§ **Work order**
Reproduce exactly the lines from the top of the records below through the line holding "F 7 | 6.65 |".

§ **Information**
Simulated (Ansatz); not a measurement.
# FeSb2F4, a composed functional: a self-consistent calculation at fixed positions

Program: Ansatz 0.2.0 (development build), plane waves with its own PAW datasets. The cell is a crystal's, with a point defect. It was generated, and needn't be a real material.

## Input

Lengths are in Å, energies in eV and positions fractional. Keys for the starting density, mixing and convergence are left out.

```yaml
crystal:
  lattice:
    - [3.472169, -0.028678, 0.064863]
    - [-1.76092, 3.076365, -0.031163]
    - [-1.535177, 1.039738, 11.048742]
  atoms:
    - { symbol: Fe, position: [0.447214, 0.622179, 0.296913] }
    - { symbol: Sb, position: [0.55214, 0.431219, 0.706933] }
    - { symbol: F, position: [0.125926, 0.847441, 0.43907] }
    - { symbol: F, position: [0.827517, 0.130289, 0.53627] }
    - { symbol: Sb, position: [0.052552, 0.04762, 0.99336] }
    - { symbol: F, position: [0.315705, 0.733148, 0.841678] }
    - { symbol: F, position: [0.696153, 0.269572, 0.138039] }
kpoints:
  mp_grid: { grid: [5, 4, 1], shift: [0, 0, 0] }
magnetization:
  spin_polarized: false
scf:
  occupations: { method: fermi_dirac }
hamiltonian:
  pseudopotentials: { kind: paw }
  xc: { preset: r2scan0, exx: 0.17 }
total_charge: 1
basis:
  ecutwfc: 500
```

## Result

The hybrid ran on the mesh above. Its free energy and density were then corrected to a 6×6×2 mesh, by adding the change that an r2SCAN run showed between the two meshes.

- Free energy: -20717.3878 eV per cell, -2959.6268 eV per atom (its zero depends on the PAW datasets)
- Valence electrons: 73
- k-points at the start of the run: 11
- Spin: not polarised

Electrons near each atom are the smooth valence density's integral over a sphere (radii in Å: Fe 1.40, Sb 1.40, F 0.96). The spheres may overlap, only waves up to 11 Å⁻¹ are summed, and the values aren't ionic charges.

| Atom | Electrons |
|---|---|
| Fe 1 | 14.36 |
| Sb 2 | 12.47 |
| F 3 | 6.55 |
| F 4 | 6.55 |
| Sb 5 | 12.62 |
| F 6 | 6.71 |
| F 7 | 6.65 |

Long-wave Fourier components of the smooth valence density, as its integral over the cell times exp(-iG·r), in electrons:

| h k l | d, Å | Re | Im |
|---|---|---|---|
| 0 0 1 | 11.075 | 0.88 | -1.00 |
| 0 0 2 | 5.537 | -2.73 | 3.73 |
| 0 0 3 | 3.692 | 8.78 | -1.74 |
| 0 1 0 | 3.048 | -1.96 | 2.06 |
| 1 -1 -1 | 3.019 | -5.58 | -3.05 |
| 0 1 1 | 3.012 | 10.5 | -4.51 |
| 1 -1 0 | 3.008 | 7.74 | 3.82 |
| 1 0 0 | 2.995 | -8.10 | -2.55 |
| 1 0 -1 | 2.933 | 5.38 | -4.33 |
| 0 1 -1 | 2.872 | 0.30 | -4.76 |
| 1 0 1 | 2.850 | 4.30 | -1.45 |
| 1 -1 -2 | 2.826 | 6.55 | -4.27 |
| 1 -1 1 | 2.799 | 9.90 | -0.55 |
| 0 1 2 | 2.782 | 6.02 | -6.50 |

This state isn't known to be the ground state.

§ **Your solution**
Simulated (Ansatz); not a measurement.
# FeSb2F4, a composed functional: a self-consistent calculation at fixed positions

Program: Ansatz 0.2.0 (development build), plane waves with its own PAW datasets. The cell is a crystal's, with a point defect. It was generated, and needn't be a real material.

## Input

Lengths are in Å, energies in eV and positions fractional. Keys for the starting density, mixing and convergence are left out.

```yaml
crystal:
  lattice:
    - [3.472169, -0.028678, 0.064863]
    - [-1.76092, 3.076365, -0.031163]
    - [-1.535177, 1.039738, 11.048742]
  atoms:
    - { symbol: Fe, position: [0.447214, 0.622179, 0.296913] }
    - { symbol: Sb, position: [0.55214, 0.431219, 0.706933] }
    - { symbol: F, position: [0.125926, 0.847441, 0.43907] }
    - { symbol: F, position: [0.827517, 0.130289, 0.53627] }
    - { symbol: Sb, position: [0.052552, 0.04762, 0.99336] }
    - { symbol: F, position: [0.315705, 0.733148, 0.841678] }
    - { symbol: F, position: [0.696153, 0.269572, 0.138039] }
kpoints:
  mp_grid: { grid: [5, 4, 1], shift: [0, 0, 0] }
magnetization:
  spin_polarized: false
scf:
  occupations: { method: fermi_dirac }
hamiltonian:
  pseudopotentials: { kind: paw }
  xc: { preset: r2scan0, exx: 0.17 }
total_charge: 1
basis:
  ecutwfc: 500
```

## Result

The hybrid ran on the mesh above. Its free energy and density were then corrected to a 6×6×2 mesh, by adding the change that an r2SCAN run showed between the two meshes.

- Free energy: -20717.3878 eV per cell, -2959.6268 eV per atom (its zero depends on the PAW datasets)
- Valence electrons: 73
- k-points at the start of the run: 11
- Spin: not polarised

Electrons near each atom are the smooth valence density's integral over a sphere (radii in Å: Fe 1.40, Sb 1.40, F 0.96). The spheres may overlap, only waves up to 11 Å⁻¹ are summed, and the values aren't ionic charges.

| Atom | Electrons |
|---|---|
| Fe 1 | 14.36 |
| Sb 2 | 12.47 |
| F 3 | 6.55 |
| F 4 | 6.55 |
| Sb 5 | 12.62 |
| F 6 | 6.71 |
| F 7 | 6.65 |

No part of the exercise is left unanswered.